## Work instruction
Every line of the material below should be retyped exactly.

————

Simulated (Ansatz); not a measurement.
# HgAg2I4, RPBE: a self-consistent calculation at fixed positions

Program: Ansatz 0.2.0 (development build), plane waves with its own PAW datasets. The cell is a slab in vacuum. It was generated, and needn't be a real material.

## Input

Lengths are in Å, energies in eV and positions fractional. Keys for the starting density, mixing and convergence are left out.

————

## Reply
Simulated (Ansatz); not a measurement.
# HgAg2I4, RPBE: a self-consistent calculation at fixed positions

Program: Ansatz 0.2.0 (development build), plane waves with its own PAW datasets. The cell is a slab in vacuum. It was generated, and needn't be a real material.

## Input

Lengths are in Å, energies in eV and positions fractional. Keys for the starting density, mixing and convergence are left out.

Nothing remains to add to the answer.